◆ ASSIGNED TASK ◆
Transcribe, verbatim, every line from the start of the entries through the line that contains "Direct at Γ."; include both boundary lines and omit all others.

◆ ENTRIES SUPPLIED ◆
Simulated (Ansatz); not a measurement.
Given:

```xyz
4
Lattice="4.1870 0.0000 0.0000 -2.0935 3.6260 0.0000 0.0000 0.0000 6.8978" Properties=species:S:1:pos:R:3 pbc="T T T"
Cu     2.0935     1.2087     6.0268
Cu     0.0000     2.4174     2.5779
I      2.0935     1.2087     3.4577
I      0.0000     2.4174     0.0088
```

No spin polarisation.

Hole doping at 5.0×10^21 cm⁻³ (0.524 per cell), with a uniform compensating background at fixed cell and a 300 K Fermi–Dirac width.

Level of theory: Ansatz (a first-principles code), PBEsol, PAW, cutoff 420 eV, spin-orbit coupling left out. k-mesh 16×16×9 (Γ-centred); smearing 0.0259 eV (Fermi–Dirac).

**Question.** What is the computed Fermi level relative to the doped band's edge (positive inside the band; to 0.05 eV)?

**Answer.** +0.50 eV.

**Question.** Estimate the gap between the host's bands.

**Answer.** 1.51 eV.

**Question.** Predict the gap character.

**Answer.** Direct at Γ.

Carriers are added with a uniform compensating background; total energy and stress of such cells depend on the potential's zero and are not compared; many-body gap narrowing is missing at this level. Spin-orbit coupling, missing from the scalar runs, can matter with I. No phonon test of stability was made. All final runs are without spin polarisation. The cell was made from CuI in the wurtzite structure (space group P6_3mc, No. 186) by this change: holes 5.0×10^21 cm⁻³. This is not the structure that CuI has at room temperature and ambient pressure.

◆ ANSWER SECTION ◆
Simulated (Ansatz); not a measurement.
Given:

```xyz
4
Lattice="4.1870 0.0000 0.0000 -2.0935 3.6260 0.0000 0.0000 0.0000 6.8978" Properties=species:S:1:pos:R:3 pbc="T T T"
Cu     2.0935     1.2087     6.0268
Cu     0.0000     2.4174     2.5779
I      2.0935     1.2087     3.4577
I      0.0000     2.4174     0.0088
```

No spin polarisation.

Hole doping at 5.0×10^21 cm⁻³ (0.524 per cell), with a uniform compensating background at fixed cell and a 300 K Fermi–Dirac width.

Level of theory: Ansatz (a first-principles code), PBEsol, PAW, cutoff 420 eV, spin-orbit coupling left out. k-mesh 16×16×9 (Γ-centred); smearing 0.0259 eV (Fermi–Dirac).

**Question.** What is the computed Fermi level relative to the doped band's edge (positive inside the band; to 0.05 eV)?

**Answer.** +0.50 eV.

**Question.** Estimate the gap between the host's bands.

**Answer.** 1.51 eV.

**Question.** Predict the gap character.

**Answer.** Direct at Γ.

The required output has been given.